(Brief):
Return each entry exactly, so that nothing in the data differs from the original.

(Listed records):
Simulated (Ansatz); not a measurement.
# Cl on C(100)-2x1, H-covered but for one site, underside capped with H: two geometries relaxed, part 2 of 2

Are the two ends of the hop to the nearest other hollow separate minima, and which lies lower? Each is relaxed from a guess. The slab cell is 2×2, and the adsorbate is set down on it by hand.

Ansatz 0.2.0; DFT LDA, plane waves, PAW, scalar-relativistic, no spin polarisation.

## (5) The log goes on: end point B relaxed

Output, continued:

(Task response):
Simulated (Ansatz); not a measurement.
# Cl on C(100)-2x1, H-covered but for one site, underside capped with H: two geometries relaxed, part 2 of 2

Are the two ends of the hop to the nearest other hollow separate minima, and which lies lower? Each is relaxed from a guess. The slab cell is 2×2, and the adsorbate is set down on it by hand.

Ansatz 0.2.0; DFT LDA, plane waves, PAW, scalar-relativistic, no spin polarisation.

## (5) The log goes on: end point B relaxed

Output, continued:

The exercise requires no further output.